━━━ RECORD EXTRACTS ━━━

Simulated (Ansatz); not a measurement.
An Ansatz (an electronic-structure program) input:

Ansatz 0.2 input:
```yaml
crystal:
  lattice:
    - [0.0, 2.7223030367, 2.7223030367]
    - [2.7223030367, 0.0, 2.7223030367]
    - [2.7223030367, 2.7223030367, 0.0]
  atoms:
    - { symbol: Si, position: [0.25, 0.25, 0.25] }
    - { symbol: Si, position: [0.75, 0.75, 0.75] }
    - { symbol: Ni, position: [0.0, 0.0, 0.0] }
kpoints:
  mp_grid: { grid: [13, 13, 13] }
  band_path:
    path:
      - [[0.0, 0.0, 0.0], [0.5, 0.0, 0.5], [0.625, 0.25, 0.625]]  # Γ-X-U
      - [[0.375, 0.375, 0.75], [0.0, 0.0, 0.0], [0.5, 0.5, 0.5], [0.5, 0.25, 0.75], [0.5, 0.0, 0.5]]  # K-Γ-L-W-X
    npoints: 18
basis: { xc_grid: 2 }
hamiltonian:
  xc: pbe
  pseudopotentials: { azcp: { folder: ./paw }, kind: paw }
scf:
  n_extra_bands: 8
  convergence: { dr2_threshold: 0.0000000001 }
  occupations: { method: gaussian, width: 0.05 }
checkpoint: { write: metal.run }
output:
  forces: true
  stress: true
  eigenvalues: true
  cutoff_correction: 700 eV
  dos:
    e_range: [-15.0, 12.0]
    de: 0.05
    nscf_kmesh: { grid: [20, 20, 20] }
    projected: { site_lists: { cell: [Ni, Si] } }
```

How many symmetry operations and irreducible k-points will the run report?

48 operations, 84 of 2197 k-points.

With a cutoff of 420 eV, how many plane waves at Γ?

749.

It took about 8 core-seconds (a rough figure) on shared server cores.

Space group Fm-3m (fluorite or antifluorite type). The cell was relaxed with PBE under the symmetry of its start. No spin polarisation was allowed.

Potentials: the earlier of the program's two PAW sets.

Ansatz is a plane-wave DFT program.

━━━

Would you return each line of the material above, unchanged, from the first one through the line where "How many symmetry" appears?

## RESPONSE BOX
Simulated (Ansatz); not a measurement.
An Ansatz (an electronic-structure program) input:

Ansatz 0.2 input:
```yaml
crystal:
  lattice:
    - [0.0, 2.7223030367, 2.7223030367]
    - [2.7223030367, 0.0, 2.7223030367]
    - [2.7223030367, 2.7223030367, 0.0]
  atoms:
    - { symbol: Si, position: [0.25, 0.25, 0.25] }
    - { symbol: Si, position: [0.75, 0.75, 0.75] }
    - { symbol: Ni, position: [0.0, 0.0, 0.0] }
kpoints:
  mp_grid: { grid: [13, 13, 13] }
  band_path:
    path:
      - [[0.0, 0.0, 0.0], [0.5, 0.0, 0.5], [0.625, 0.25, 0.625]]  # Γ-X-U
      - [[0.375, 0.375, 0.75], [0.0, 0.0, 0.0], [0.5, 0.5, 0.5], [0.5, 0.25, 0.75], [0.5, 0.0, 0.5]]  # K-Γ-L-W-X
    npoints: 18
basis: { xc_grid: 2 }
hamiltonian:
  xc: pbe
  pseudopotentials: { azcp: { folder: ./paw }, kind: paw }
scf:
  n_extra_bands: 8
  convergence: { dr2_threshold: 0.0000000001 }
  occupations: { method: gaussian, width: 0.05 }
checkpoint: { write: metal.run }
output:
  forces: true
  stress: true
  eigenvalues: true
  cutoff_correction: 700 eV
  dos:
    e_range: [-15.0, 12.0]
    de: 0.05
    nscf_kmesh: { grid: [20, 20, 20] }
    projected: { site_lists: { cell: [Ni, Si] } }
```

How many symmetry operations and irreducible k-points will the run report?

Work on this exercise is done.